» REQUIREMENT:
Below is a listing from which only part is wanted; return exactly the lines from the one with "Computed with CoolProp" up to and including the one with "Solution. x = 0.15: 14.9".

» EXTRACTED INFORMATION:
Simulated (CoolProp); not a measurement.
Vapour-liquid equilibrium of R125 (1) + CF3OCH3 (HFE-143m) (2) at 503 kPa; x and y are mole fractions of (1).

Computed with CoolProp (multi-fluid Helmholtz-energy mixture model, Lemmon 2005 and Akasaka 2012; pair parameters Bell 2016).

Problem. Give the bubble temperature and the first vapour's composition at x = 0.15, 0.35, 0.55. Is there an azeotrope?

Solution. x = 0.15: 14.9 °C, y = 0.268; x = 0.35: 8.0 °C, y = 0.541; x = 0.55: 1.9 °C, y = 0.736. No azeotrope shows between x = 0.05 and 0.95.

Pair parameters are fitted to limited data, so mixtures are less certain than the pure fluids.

» TASK RESULT:
Computed with CoolProp (multi-fluid Helmholtz-energy mixture model, Lemmon 2005 and Akasaka 2012; pair parameters Bell 2016).

Problem. Give the bubble temperature and the first vapour's composition at x = 0.15, 0.35, 0.55. Is there an azeotrope?

Solution. x = 0.15: 14.9 °C, y = 0.268; x = 0.35: 8.0 °C, y = 0.541; x = 0.55: 1.9 °C, y = 0.736. No azeotrope shows between x = 0.05 and 0.95.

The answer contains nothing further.